== Segment start ==

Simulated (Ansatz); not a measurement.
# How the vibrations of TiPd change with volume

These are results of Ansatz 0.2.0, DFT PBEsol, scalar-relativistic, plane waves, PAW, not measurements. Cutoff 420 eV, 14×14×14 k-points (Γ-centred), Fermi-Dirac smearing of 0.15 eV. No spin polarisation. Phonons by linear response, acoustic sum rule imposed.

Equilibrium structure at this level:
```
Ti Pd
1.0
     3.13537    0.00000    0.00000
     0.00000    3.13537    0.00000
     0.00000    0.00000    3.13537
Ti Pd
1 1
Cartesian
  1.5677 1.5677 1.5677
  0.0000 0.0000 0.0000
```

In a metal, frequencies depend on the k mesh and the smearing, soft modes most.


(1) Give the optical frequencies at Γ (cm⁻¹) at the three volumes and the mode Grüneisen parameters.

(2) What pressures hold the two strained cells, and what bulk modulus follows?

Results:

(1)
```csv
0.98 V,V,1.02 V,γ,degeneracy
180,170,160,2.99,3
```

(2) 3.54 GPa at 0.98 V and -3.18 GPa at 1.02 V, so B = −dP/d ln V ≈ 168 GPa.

== Segment end ==

Retype exactly the lines from the start of the entries through the one with "(1) Give the"; include both ends.

Simulated (Ansatz); not a measurement.
# How the vibrations of TiPd change with volume

These are results of Ansatz 0.2.0, DFT PBEsol, scalar-relativistic, plane waves, PAW, not measurements. Cutoff 420 eV, 14×14×14 k-points (Γ-centred), Fermi-Dirac smearing of 0.15 eV. No spin polarisation. Phonons by linear response, acoustic sum rule imposed.

Equilibrium structure at this level:
```
Ti Pd
1.0
     3.13537    0.00000    0.00000
     0.00000    3.13537    0.00000
     0.00000    0.00000    3.13537
Ti Pd
1 1
Cartesian
  1.5677 1.5677 1.5677
  0.0000 0.0000 0.0000
```

In a metal, frequencies depend on the k mesh and the smearing, soft modes most.


(1) Give the optical frequencies at Γ (cm⁻¹) at the three volumes and the mode Grüneisen parameters.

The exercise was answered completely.